======== EXTRACTED INFORMATION

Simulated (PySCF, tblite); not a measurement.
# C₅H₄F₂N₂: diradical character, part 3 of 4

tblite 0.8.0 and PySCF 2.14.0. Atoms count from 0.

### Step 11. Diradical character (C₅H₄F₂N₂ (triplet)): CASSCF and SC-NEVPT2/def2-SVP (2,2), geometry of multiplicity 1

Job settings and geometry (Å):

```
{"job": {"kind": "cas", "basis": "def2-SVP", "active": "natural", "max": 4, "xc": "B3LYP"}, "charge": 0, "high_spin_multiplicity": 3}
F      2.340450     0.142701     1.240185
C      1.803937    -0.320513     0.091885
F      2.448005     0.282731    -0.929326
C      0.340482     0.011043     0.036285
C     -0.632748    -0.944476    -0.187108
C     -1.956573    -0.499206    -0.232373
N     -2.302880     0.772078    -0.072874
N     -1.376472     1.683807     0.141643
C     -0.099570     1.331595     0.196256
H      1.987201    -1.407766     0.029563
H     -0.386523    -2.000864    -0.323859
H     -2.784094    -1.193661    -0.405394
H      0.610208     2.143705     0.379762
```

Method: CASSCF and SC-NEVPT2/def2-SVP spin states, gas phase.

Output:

================

> _ACTION ITEM_: Would you output, unchanged, each line from the start of the records to the line that holds "Method: CASSCF and", both included and nothing else?

> _TASK SOLUTION_:
Simulated (PySCF, tblite); not a measurement.
# C₅H₄F₂N₂: diradical character, part 3 of 4

tblite 0.8.0 and PySCF 2.14.0. Atoms count from 0.

### Step 11. Diradical character (C₅H₄F₂N₂ (triplet)): CASSCF and SC-NEVPT2/def2-SVP (2,2), geometry of multiplicity 1

Job settings and geometry (Å):

```
{"job": {"kind": "cas", "basis": "def2-SVP", "active": "natural", "max": 4, "xc": "B3LYP"}, "charge": 0, "high_spin_multiplicity": 3}
F      2.340450     0.142701     1.240185
C      1.803937    -0.320513     0.091885
F      2.448005     0.282731    -0.929326
C      0.340482     0.011043     0.036285
C     -0.632748    -0.944476    -0.187108
C     -1.956573    -0.499206    -0.232373
N     -2.302880     0.772078    -0.072874
N     -1.376472     1.683807     0.141643
C     -0.099570     1.331595     0.196256
H      1.987201    -1.407766     0.029563
H     -0.386523    -2.000864    -0.323859
H     -2.784094    -1.193661    -0.405394
H      0.610208     2.143705     0.379762
```

Method: CASSCF and SC-NEVPT2/def2-SVP spin states, gas phase.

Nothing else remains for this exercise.